Assignment → Every entry is to be returned verbatim.

*****

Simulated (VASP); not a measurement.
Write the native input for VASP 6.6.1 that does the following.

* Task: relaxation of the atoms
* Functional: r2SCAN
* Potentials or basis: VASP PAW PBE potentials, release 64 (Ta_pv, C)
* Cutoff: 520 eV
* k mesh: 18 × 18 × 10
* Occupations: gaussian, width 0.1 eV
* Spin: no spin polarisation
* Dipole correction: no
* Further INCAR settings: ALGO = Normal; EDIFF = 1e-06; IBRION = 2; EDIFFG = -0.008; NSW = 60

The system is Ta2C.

*****

Written reply →
Simulated (VASP); not a measurement.
Write the native input for VASP 6.6.1 that does the following.

* Task: relaxation of the atoms
* Functional: r2SCAN
* Potentials or basis: VASP PAW PBE potentials, release 64 (Ta_pv, C)
* Cutoff: 520 eV
* k mesh: 18 × 18 × 10
* Occupations: gaussian, width 0.1 eV
* Spin: no spin polarisation
* Dipole correction: no
* Further INCAR settings: ALGO = Normal; EDIFF = 1e-06; IBRION = 2; EDIFFG = -0.008; NSW = 60

The system is Ta2C.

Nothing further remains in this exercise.